--- DATASET EXCERPTS Enclosed Below ---
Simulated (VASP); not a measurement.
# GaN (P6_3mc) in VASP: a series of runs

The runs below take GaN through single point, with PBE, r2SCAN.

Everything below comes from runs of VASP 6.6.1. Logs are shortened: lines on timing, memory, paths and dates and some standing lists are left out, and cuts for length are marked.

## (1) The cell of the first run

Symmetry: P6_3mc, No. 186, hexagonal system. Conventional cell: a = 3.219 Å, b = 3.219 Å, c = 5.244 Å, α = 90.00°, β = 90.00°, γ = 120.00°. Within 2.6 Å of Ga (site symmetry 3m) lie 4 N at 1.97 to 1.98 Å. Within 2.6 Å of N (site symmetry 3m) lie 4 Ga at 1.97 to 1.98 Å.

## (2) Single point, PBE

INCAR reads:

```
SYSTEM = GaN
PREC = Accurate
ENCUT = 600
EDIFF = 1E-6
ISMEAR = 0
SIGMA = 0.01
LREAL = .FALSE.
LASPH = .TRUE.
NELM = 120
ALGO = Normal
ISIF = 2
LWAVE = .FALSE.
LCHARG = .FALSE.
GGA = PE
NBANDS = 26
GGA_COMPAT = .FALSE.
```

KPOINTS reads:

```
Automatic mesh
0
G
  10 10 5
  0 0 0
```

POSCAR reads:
--- End of Enclosed DATASET EXCERPTS ---

■ WORK ORDER ■
Using the exact wording, transcribe all the records above.

■ TASK ANSWER ■
Simulated (VASP); not a measurement.
# GaN (P6_3mc) in VASP: a series of runs

The runs below take GaN through single point, with PBE, r2SCAN.

Everything below comes from runs of VASP 6.6.1. Logs are shortened: lines on timing, memory, paths and dates and some standing lists are left out, and cuts for length are marked.

## (1) The cell of the first run

Symmetry: P6_3mc, No. 186, hexagonal system. Conventional cell: a = 3.219 Å, b = 3.219 Å, c = 5.244 Å, α = 90.00°, β = 90.00°, γ = 120.00°. Within 2.6 Å of Ga (site symmetry 3m) lie 4 N at 1.97 to 1.98 Å. Within 2.6 Å of N (site symmetry 3m) lie 4 Ga at 1.97 to 1.98 Å.

## (2) Single point, PBE

INCAR reads:

```
SYSTEM = GaN
PREC = Accurate
ENCUT = 600
EDIFF = 1E-6
ISMEAR = 0
SIGMA = 0.01
LREAL = .FALSE.
LASPH = .TRUE.
NELM = 120
ALGO = Normal
ISIF = 2
LWAVE = .FALSE.
LCHARG = .FALSE.
GGA = PE
NBANDS = 26
GGA_COMPAT = .FALSE.
```

KPOINTS reads:

```
Automatic mesh
0
G
  10 10 5
  0 0 0
```

POSCAR reads:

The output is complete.